**Assignment**
Please write out exactly, and only, the lines from the first in the material below to the line containing "plane (+0.86 %)", both included.

**Data excerpts**
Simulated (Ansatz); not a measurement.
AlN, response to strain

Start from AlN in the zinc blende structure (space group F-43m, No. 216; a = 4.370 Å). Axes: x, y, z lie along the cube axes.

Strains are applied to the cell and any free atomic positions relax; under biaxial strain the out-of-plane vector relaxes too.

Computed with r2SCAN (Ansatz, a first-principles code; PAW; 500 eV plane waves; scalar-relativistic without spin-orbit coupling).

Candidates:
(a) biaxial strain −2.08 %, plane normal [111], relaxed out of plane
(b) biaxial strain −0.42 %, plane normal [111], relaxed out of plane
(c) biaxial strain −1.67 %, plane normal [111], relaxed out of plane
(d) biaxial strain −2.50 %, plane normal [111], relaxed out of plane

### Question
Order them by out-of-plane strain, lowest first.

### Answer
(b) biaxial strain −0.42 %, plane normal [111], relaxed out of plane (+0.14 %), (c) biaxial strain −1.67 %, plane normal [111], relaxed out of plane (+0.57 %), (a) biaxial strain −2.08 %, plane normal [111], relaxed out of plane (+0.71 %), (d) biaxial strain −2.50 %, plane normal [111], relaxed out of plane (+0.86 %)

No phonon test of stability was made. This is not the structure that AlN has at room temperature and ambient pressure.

**Written answer**
Simulated (Ansatz); not a measurement.
AlN, response to strain

Start from AlN in the zinc blende structure (space group F-43m, No. 216; a = 4.370 Å). Axes: x, y, z lie along the cube axes.

Strains are applied to the cell and any free atomic positions relax; under biaxial strain the out-of-plane vector relaxes too.

Computed with r2SCAN (Ansatz, a first-principles code; PAW; 500 eV plane waves; scalar-relativistic without spin-orbit coupling).

Candidates:
(a) biaxial strain −2.08 %, plane normal [111], relaxed out of plane
(b) biaxial strain −0.42 %, plane normal [111], relaxed out of plane
(c) biaxial strain −1.67 %, plane normal [111], relaxed out of plane
(d) biaxial strain −2.50 %, plane normal [111], relaxed out of plane

### Question
Order them by out-of-plane strain, lowest first.

### Answer
(b) biaxial strain −0.42 %, plane normal [111], relaxed out of plane (+0.14 %), (c) biaxial strain −1.67 %, plane normal [111], relaxed out of plane (+0.57 %), (a) biaxial strain −2.08 %, plane normal [111], relaxed out of plane (+0.71 %), (d) biaxial strain −2.50 %, plane normal [111], relaxed out of plane (+0.86 %)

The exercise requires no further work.